### Provided information
▽
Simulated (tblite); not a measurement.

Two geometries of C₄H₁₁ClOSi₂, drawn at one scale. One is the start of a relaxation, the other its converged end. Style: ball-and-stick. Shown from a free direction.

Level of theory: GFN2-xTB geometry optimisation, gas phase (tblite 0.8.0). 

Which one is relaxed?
△

### Work instruction
Reproduce only what lies between the start of the listing above and the end of the line containing "Level of theory: GFN2-xTB", keeping every line exact.

### Task response
Simulated (tblite); not a measurement.

Two geometries of C₄H₁₁ClOSi₂, drawn at one scale. One is the start of a relaxation, the other its converged end. Style: ball-and-stick. Shown from a free direction.

Level of theory: GFN2-xTB geometry optimisation, gas phase (tblite 0.8.0). 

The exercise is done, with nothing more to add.